**Data for review**
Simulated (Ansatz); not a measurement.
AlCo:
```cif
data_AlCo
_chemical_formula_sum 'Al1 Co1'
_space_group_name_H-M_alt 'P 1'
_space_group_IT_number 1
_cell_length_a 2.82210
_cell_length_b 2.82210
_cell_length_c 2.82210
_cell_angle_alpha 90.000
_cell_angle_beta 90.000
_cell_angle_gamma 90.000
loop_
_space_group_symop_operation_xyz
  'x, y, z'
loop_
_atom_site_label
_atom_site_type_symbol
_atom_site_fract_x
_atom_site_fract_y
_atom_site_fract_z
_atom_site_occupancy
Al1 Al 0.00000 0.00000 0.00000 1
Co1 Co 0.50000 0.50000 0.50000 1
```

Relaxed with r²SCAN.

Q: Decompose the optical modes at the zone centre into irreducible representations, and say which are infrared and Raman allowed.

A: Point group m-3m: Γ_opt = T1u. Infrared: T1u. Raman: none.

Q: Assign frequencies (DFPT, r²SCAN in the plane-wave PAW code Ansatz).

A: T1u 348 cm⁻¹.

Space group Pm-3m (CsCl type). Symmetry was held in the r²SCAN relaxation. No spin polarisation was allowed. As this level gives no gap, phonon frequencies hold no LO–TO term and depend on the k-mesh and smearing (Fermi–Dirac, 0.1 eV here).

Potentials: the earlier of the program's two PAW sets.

**Work task**
Repeat the whole listing, keeping every word exact.

**Exercise result**
Simulated (Ansatz); not a measurement.
AlCo:
```cif
data_AlCo
_chemical_formula_sum 'Al1 Co1'
_space_group_name_H-M_alt 'P 1'
_space_group_IT_number 1
_cell_length_a 2.82210
_cell_length_b 2.82210
_cell_length_c 2.82210
_cell_angle_alpha 90.000
_cell_angle_beta 90.000
_cell_angle_gamma 90.000
loop_
_space_group_symop_operation_xyz
  'x, y, z'
loop_
_atom_site_label
_atom_site_type_symbol
_atom_site_fract_x
_atom_site_fract_y
_atom_site_fract_z
_atom_site_occupancy
Al1 Al 0.00000 0.00000 0.00000 1
Co1 Co 0.50000 0.50000 0.50000 1
```

Relaxed with r²SCAN.

Q: Decompose the optical modes at the zone centre into irreducible representations, and say which are infrared and Raman allowed.

A: Point group m-3m: Γ_opt = T1u. Infrared: T1u. Raman: none.

Q: Assign frequencies (DFPT, r²SCAN in the plane-wave PAW code Ansatz).

A: T1u 348 cm⁻¹.

Space group Pm-3m (CsCl type). Symmetry was held in the r²SCAN relaxation. No spin polarisation was allowed. As this level gives no gap, phonon frequencies hold no LO–TO term and depend on the k-mesh and smearing (Fermi–Dirac, 0.1 eV here).

Potentials: the earlier of the program's two PAW sets.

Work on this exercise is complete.